> Exercise: Return the data below exactly, stopping after the line with "Suppose SrZrO2 takes".

> Material supplied:
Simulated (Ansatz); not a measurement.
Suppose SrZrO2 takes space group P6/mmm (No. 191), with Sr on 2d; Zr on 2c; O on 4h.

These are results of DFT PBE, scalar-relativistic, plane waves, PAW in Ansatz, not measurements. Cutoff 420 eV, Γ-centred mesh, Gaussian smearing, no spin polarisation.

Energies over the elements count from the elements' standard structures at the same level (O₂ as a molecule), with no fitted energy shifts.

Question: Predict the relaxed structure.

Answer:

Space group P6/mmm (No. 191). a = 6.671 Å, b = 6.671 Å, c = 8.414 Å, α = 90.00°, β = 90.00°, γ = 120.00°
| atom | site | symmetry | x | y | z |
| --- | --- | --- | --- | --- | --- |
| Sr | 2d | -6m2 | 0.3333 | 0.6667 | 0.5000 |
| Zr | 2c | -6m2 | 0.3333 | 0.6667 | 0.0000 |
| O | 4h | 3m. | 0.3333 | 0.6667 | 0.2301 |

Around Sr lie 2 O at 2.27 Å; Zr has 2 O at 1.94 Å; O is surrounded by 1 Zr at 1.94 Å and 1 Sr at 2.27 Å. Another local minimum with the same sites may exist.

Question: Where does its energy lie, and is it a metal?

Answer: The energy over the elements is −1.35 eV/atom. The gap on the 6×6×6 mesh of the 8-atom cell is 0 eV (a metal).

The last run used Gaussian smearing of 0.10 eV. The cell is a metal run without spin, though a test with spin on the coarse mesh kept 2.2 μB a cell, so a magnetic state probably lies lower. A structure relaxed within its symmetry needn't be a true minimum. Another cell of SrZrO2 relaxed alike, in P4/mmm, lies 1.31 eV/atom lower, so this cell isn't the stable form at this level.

> Exercise response:
Simulated (Ansatz); not a measurement.
Suppose SrZrO2 takes space group P6/mmm (No. 191), with Sr on 2d; Zr on 2c; O on 4h.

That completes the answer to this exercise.